Repeat the data that follows, keeping every character intact.

▶ **Input data**
↓↓↓

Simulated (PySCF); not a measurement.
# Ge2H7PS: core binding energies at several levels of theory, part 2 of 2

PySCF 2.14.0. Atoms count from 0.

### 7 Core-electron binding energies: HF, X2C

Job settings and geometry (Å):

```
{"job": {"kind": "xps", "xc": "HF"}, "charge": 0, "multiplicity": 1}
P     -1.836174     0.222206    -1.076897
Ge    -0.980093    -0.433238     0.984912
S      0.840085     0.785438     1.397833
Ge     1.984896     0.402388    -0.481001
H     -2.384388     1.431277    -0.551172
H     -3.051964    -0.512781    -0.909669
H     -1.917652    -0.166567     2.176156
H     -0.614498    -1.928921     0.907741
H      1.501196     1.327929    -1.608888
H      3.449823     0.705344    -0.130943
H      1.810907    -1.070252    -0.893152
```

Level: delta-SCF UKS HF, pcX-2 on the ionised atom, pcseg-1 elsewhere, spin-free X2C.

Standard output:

↑↑↑

▶ **Exercise result**
Simulated (PySCF); not a measurement.
# Ge2H7PS: core binding energies at several levels of theory, part 2 of 2

PySCF 2.14.0. Atoms count from 0.

### 7 Core-electron binding energies: HF, X2C

Job settings and geometry (Å):

```
{"job": {"kind": "xps", "xc": "HF"}, "charge": 0, "multiplicity": 1}
P     -1.836174     0.222206    -1.076897
Ge    -0.980093    -0.433238     0.984912
S      0.840085     0.785438     1.397833
Ge     1.984896     0.402388    -0.481001
H     -2.384388     1.431277    -0.551172
H     -3.051964    -0.512781    -0.909669
H     -1.917652    -0.166567     2.176156
H     -0.614498    -1.928921     0.907741
H      1.501196     1.327929    -1.608888
H      3.449823     0.705344    -0.130943
H      1.810907    -1.070252    -0.893152
```

Level: delta-SCF UKS HF, pcX-2 on the ionised atom, pcseg-1 elsewhere, spin-free X2C.

Standard output:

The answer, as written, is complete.